» **TASK ITEM**
Copy, word for word, each line of the data below from the first through the line containing "Question: How long", and stop there.

» **LISTED RECORDS**
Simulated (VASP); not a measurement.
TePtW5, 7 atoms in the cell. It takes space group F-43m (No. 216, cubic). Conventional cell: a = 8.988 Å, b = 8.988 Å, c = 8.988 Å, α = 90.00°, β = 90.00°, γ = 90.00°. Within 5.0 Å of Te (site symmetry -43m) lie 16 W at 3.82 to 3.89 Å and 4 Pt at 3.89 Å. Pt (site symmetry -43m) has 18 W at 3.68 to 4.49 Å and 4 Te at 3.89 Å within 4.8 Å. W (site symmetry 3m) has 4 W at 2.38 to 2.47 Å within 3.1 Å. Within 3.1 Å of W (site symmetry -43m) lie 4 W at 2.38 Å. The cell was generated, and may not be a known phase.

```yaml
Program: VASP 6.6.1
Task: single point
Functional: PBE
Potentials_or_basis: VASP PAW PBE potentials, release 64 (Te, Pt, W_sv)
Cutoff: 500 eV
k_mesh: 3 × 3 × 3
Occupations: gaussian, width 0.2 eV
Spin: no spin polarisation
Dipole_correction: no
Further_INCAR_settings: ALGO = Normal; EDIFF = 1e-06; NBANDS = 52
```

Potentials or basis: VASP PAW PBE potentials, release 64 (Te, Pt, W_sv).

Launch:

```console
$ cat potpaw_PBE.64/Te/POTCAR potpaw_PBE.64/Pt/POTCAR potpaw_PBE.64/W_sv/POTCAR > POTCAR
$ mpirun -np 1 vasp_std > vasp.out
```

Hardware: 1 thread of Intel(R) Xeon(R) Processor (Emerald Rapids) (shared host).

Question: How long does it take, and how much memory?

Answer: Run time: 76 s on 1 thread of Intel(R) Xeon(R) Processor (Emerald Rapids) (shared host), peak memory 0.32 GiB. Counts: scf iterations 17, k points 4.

» **WORKED SOLUTION**
Simulated (VASP); not a measurement.
TePtW5, 7 atoms in the cell. It takes space group F-43m (No. 216, cubic). Conventional cell: a = 8.988 Å, b = 8.988 Å, c = 8.988 Å, α = 90.00°, β = 90.00°, γ = 90.00°. Within 5.0 Å of Te (site symmetry -43m) lie 16 W at 3.82 to 3.89 Å and 4 Pt at 3.89 Å. Pt (site symmetry -43m) has 18 W at 3.68 to 4.49 Å and 4 Te at 3.89 Å within 4.8 Å. W (site symmetry 3m) has 4 W at 2.38 to 2.47 Å within 3.1 Å. Within 3.1 Å of W (site symmetry -43m) lie 4 W at 2.38 Å. The cell was generated, and may not be a known phase.

```yaml
Program: VASP 6.6.1
Task: single point
Functional: PBE
Potentials_or_basis: VASP PAW PBE potentials, release 64 (Te, Pt, W_sv)
Cutoff: 500 eV
k_mesh: 3 × 3 × 3
Occupations: gaussian, width 0.2 eV
Spin: no spin polarisation
Dipole_correction: no
Further_INCAR_settings: ALGO = Normal; EDIFF = 1e-06; NBANDS = 52
```

Potentials or basis: VASP PAW PBE potentials, release 64 (Te, Pt, W_sv).

Launch:

```console
$ cat potpaw_PBE.64/Te/POTCAR potpaw_PBE.64/Pt/POTCAR potpaw_PBE.64/W_sv/POTCAR > POTCAR
$ mpirun -np 1 vasp_std > vasp.out
```

Hardware: 1 thread of Intel(R) Xeon(R) Processor (Emerald Rapids) (shared host).

Question: How long does it take, and how much memory?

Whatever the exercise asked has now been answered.